→ **Record set**
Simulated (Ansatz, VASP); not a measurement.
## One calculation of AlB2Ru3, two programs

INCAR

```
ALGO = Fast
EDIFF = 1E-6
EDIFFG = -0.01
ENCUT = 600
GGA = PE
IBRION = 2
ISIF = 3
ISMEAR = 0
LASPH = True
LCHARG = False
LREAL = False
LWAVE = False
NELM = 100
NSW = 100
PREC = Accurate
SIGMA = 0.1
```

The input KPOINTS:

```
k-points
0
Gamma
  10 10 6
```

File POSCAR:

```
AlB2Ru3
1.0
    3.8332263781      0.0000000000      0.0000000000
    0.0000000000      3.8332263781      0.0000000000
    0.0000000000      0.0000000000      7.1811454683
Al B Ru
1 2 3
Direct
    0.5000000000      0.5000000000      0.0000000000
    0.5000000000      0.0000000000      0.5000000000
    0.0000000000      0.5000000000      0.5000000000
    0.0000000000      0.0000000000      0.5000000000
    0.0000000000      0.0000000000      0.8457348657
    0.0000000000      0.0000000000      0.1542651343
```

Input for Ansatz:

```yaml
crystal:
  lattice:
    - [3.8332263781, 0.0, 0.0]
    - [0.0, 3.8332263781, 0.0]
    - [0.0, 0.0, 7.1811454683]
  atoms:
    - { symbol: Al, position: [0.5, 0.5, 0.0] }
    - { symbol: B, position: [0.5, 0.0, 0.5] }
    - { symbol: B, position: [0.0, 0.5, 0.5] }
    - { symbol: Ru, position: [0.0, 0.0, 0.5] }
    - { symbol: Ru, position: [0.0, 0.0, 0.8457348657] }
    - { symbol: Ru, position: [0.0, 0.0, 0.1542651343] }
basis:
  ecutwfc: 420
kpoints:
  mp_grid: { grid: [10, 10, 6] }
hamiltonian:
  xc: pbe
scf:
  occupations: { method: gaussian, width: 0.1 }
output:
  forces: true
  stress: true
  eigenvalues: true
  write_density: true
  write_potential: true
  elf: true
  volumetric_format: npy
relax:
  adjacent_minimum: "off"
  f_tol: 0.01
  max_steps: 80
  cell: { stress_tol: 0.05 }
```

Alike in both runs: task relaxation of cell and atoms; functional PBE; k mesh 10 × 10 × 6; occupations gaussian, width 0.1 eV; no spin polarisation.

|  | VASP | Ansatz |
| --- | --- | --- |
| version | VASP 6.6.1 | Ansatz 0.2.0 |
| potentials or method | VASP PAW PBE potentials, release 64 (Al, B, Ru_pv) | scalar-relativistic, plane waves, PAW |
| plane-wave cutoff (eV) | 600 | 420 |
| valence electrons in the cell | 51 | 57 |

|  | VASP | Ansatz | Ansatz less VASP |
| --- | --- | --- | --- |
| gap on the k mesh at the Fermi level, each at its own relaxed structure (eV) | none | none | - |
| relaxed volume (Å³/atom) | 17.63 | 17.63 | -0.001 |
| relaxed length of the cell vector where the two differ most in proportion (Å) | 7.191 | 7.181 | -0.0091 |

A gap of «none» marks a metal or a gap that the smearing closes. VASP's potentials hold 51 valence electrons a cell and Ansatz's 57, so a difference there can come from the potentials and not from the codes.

→ **Task item**
Looking at the data above, return every line from the one with "cell | 51 | 57 |" down to the one with "7.181 | -0.0091 |", exactly and inclusively.

→ **Expected answer**
| valence electrons in the cell | 51 | 57 |

|  | VASP | Ansatz | Ansatz less VASP |
| --- | --- | --- | --- |
| gap on the k mesh at the Fermi level, each at its own relaxed structure (eV) | none | none | - |
| relaxed volume (Å³/atom) | 17.63 | 17.63 | -0.001 |
| relaxed length of the cell vector where the two differ most in proportion (Å) | 7.191 | 7.181 | -0.0091 |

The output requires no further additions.